Work item
Reproduce exactly the lines from the top of the records below through the line holding "0.5000 | 0.5000 |".

-- Records provided follows --
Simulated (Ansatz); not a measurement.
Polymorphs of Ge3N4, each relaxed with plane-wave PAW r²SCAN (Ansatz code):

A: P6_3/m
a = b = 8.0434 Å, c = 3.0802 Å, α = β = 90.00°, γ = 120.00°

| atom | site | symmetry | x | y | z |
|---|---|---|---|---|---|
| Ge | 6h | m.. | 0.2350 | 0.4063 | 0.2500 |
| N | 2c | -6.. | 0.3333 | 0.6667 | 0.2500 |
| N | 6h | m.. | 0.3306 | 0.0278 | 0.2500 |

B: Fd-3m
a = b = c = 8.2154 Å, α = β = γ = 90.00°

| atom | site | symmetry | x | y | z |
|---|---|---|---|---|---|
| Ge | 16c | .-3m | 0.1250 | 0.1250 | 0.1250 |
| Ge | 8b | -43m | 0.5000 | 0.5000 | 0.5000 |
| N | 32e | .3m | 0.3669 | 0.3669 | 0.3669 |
-- Records provided concluded --

Your response
Simulated (Ansatz); not a measurement.
Polymorphs of Ge3N4, each relaxed with plane-wave PAW r²SCAN (Ansatz code):

A: P6_3/m
a = b = 8.0434 Å, c = 3.0802 Å, α = β = 90.00°, γ = 120.00°

| atom | site | symmetry | x | y | z |
|---|---|---|---|---|---|
| Ge | 6h | m.. | 0.2350 | 0.4063 | 0.2500 |
| N | 2c | -6.. | 0.3333 | 0.6667 | 0.2500 |
| N | 6h | m.. | 0.3306 | 0.0278 | 0.2500 |

B: Fd-3m
a = b = c = 8.2154 Å, α = β = γ = 90.00°

| atom | site | symmetry | x | y | z |
|---|---|---|---|---|---|
| Ge | 16c | .-3m | 0.1250 | 0.1250 | 0.1250 |
| Ge | 8b | -43m | 0.5000 | 0.5000 | 0.5000 |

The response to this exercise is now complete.